::: DATA FOR ANALYSIS :::
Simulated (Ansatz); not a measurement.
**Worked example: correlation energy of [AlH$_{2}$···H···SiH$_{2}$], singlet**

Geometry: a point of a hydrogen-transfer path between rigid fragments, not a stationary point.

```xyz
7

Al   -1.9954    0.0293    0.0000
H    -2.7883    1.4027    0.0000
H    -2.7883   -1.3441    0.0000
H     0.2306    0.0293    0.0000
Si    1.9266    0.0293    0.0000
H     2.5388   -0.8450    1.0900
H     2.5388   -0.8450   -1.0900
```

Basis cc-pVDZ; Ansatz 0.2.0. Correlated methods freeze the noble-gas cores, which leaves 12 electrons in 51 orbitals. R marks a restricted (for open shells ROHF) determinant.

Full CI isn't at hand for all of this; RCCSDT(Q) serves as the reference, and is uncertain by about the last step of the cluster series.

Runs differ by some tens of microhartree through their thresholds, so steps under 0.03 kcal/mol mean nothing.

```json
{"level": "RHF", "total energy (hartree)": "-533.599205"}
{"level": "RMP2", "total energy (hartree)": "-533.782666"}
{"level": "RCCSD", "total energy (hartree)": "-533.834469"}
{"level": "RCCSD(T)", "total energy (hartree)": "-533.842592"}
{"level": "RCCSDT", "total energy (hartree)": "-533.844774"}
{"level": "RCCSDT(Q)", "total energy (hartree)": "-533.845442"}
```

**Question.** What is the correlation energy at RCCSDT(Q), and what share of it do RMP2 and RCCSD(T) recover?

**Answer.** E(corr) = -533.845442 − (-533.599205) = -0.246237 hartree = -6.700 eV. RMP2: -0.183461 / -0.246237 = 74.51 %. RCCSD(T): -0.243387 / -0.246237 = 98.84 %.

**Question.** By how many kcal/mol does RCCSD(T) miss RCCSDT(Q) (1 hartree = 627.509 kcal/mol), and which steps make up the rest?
:::

> **WORK ITEM**
Copy out the range of lines above starting at the line with "Runs differ by" and ending at the line with "-0.246237 = 98.84 %.", exactly and including both.

> **YOUR SOLUTION**
Runs differ by some tens of microhartree through their thresholds, so steps under 0.03 kcal/mol mean nothing.

```json
{"level": "RHF", "total energy (hartree)": "-533.599205"}
{"level": "RMP2", "total energy (hartree)": "-533.782666"}
{"level": "RCCSD", "total energy (hartree)": "-533.834469"}
{"level": "RCCSD(T)", "total energy (hartree)": "-533.842592"}
{"level": "RCCSDT", "total energy (hartree)": "-533.844774"}
{"level": "RCCSDT(Q)", "total energy (hartree)": "-533.845442"}
```

**Question.** What is the correlation energy at RCCSDT(Q), and what share of it do RMP2 and RCCSD(T) recover?

**Answer.** E(corr) = -533.845442 − (-533.599205) = -0.246237 hartree = -6.700 eV. RMP2: -0.183461 / -0.246237 = 74.51 %. RCCSD(T): -0.243387 / -0.246237 = 98.84 %.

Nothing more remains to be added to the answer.